Stored data:
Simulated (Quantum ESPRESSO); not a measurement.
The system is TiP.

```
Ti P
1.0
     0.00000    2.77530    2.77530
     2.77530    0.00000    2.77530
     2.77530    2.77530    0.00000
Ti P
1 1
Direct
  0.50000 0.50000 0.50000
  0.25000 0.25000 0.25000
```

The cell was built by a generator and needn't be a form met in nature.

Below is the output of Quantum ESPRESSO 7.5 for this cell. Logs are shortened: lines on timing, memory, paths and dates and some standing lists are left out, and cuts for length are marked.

Required action:
Every line of the listing should be repeated exactly.

Problem solution:
Simulated (Quantum ESPRESSO); not a measurement.
The system is TiP.

```
Ti P
1.0
     0.00000    2.77530    2.77530
     2.77530    0.00000    2.77530
     2.77530    2.77530    0.00000
Ti P
1 1
Direct
  0.50000 0.50000 0.50000
  0.25000 0.25000 0.25000
```

The cell was built by a generator and needn't be a form met in nature.

Below is the output of Quantum ESPRESSO 7.5 for this cell. Logs are shortened: lines on timing, memory, paths and dates and some standing lists are left out, and cuts for length are marked.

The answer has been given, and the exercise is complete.